## Task item
Only the first line of the listing and the lines after it, up to and including the one containing "Result: Near pH 3.9, with", should be retyped exactly.

• • • • • • •

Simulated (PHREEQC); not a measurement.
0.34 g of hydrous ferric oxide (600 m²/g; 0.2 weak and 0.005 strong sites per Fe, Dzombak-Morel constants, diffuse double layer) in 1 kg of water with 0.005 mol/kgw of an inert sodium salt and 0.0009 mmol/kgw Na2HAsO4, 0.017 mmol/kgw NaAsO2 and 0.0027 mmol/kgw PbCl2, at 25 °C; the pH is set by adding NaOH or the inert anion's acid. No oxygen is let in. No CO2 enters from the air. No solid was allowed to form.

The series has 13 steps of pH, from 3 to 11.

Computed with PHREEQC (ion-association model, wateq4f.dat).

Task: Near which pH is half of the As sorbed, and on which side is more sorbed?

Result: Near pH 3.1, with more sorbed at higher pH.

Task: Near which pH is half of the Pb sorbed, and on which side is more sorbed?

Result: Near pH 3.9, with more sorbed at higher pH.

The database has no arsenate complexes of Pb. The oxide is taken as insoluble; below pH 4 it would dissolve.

• • • • • • •

## Problem solution
Simulated (PHREEQC); not a measurement.
0.34 g of hydrous ferric oxide (600 m²/g; 0.2 weak and 0.005 strong sites per Fe, Dzombak-Morel constants, diffuse double layer) in 1 kg of water with 0.005 mol/kgw of an inert sodium salt and 0.0009 mmol/kgw Na2HAsO4, 0.017 mmol/kgw NaAsO2 and 0.0027 mmol/kgw PbCl2, at 25 °C; the pH is set by adding NaOH or the inert anion's acid. No oxygen is let in. No CO2 enters from the air. No solid was allowed to form.

The series has 13 steps of pH, from 3 to 11.

Computed with PHREEQC (ion-association model, wateq4f.dat).

Task: Near which pH is half of the As sorbed, and on which side is more sorbed?

Result: Near pH 3.1, with more sorbed at higher pH.

Task: Near which pH is half of the Pb sorbed, and on which side is more sorbed?

Result: Near pH 3.9, with more sorbed at higher pH.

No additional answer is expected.